> LISTED RECORDS
-- Opening Marker --
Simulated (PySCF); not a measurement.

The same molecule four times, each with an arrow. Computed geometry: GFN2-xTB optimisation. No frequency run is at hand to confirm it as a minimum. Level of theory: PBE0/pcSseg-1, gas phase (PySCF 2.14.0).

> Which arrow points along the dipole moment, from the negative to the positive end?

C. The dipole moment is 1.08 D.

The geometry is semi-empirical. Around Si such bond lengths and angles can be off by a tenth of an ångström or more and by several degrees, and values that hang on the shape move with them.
-- Closing Marker --

> TASK ITEM
Write the opening line of the data above and every line after it, exactly, stopping once you have written the line with "The same molecule".

> TASK OUTPUT
Simulated (PySCF); not a measurement.

The same molecule four times, each with an arrow. Computed geometry: GFN2-xTB optimisation. No frequency run is at hand to confirm it as a minimum. Level of theory: PBE0/pcSseg-1, gas phase (PySCF 2.14.0).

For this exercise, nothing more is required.